SOURCE INFORMATION:
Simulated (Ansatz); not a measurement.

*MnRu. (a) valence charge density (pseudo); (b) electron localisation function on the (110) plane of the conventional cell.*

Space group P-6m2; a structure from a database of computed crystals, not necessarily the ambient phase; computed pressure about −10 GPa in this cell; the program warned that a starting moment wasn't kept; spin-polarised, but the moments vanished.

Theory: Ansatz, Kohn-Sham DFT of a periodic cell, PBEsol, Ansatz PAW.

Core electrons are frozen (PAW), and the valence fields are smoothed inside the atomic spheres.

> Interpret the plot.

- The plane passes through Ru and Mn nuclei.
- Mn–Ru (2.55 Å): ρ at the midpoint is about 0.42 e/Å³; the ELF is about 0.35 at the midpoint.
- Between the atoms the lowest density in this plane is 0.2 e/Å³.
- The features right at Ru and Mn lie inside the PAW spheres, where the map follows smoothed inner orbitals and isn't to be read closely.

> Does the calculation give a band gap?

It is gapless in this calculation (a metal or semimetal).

EXERCISE:
Each line above must be retyped exactly.

TASK SOLUTION:
Simulated (Ansatz); not a measurement.

*MnRu. (a) valence charge density (pseudo); (b) electron localisation function on the (110) plane of the conventional cell.*

Space group P-6m2; a structure from a database of computed crystals, not necessarily the ambient phase; computed pressure about −10 GPa in this cell; the program warned that a starting moment wasn't kept; spin-polarised, but the moments vanished.

Theory: Ansatz, Kohn-Sham DFT of a periodic cell, PBEsol, Ansatz PAW.

Core electrons are frozen (PAW), and the valence fields are smoothed inside the atomic spheres.

> Interpret the plot.

- The plane passes through Ru and Mn nuclei.
- Mn–Ru (2.55 Å): ρ at the midpoint is about 0.42 e/Å³; the ELF is about 0.35 at the midpoint.
- Between the atoms the lowest density in this plane is 0.2 e/Å³.
- The features right at Ru and Mn lie inside the PAW spheres, where the map follows smoothed inner orbitals and isn't to be read closely.

> Does the calculation give a band gap?

It is gapless in this calculation (a metal or semimetal).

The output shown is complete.